**Brief:** Below are records to be reproduced exactly and in full.

*** Begin section ***
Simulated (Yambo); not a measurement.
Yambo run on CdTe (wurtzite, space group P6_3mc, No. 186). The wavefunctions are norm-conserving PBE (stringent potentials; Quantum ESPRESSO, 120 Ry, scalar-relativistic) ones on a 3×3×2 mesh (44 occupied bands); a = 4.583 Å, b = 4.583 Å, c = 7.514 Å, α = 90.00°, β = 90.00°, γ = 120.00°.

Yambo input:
*** End section ***

**Answer space:**
Simulated (Yambo); not a measurement.
Yambo run on CdTe (wurtzite, space group P6_3mc, No. 186). The wavefunctions are norm-conserving PBE (stringent potentials; Quantum ESPRESSO, 120 Ry, scalar-relativistic) ones on a 3×3×2 mesh (44 occupied bands); a = 4.583 Å, b = 4.583 Å, c = 7.514 Å, α = 90.00°, β = 90.00°, γ = 120.00°.

Yambo input:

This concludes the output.